## DATASET EXCERPTS
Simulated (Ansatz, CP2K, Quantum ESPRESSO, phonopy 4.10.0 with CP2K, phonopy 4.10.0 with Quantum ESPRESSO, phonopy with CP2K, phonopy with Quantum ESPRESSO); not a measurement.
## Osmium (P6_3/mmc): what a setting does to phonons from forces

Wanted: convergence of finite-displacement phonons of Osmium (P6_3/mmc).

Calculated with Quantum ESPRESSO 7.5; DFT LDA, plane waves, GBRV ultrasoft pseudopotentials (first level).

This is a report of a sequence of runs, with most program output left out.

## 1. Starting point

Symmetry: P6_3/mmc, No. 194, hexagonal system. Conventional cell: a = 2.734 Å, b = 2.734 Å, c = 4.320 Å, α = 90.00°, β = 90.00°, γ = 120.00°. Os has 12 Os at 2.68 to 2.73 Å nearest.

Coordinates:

## ASSIGNED TASK
A complete, exact copy of the entries above is what is wanted.

## TASK RESPONSE
Simulated (Ansatz, CP2K, Quantum ESPRESSO, phonopy 4.10.0 with CP2K, phonopy 4.10.0 with Quantum ESPRESSO, phonopy with CP2K, phonopy with Quantum ESPRESSO); not a measurement.
## Osmium (P6_3/mmc): what a setting does to phonons from forces

Wanted: convergence of finite-displacement phonons of Osmium (P6_3/mmc).

Calculated with Quantum ESPRESSO 7.5; DFT LDA, plane waves, GBRV ultrasoft pseudopotentials (first level).

This is a report of a sequence of runs, with most program output left out.

## 1. Starting point

Symmetry: P6_3/mmc, No. 194, hexagonal system. Conventional cell: a = 2.734 Å, b = 2.734 Å, c = 4.320 Å, α = 90.00°, β = 90.00°, γ = 120.00°. Os has 12 Os at 2.68 to 2.73 Å nearest.

Coordinates:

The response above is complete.